■ WORK TASK ■
Return the lines exactly as they stand, from the first of the material through the line containing "Program: Ansatz 0.2.0".

######

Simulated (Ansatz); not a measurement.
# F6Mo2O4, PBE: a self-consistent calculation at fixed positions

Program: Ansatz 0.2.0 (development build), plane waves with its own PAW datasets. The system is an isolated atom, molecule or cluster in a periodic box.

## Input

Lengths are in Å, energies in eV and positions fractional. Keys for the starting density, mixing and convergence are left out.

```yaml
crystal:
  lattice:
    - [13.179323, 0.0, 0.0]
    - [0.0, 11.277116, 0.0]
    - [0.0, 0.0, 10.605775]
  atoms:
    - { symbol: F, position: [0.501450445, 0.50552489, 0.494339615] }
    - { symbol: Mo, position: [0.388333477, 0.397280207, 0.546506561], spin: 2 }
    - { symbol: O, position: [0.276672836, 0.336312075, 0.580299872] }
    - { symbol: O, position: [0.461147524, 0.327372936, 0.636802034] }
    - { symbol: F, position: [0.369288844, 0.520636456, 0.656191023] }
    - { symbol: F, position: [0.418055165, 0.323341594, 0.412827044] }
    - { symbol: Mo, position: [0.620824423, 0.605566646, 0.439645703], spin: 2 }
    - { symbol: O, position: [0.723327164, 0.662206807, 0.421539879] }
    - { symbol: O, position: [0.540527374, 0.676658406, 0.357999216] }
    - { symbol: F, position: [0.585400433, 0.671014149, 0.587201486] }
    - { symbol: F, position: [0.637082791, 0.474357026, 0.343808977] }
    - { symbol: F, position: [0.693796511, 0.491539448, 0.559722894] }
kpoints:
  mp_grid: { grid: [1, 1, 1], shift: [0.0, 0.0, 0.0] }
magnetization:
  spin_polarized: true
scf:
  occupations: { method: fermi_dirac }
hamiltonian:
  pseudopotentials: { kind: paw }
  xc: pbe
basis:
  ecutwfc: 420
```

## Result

######

■ SOLUTION ■
Simulated (Ansatz); not a measurement.
# F6Mo2O4, PBE: a self-consistent calculation at fixed positions

Program: Ansatz 0.2.0 (development build), plane waves with its own PAW datasets. The system is an isolated atom, molecule or cluster in a periodic box.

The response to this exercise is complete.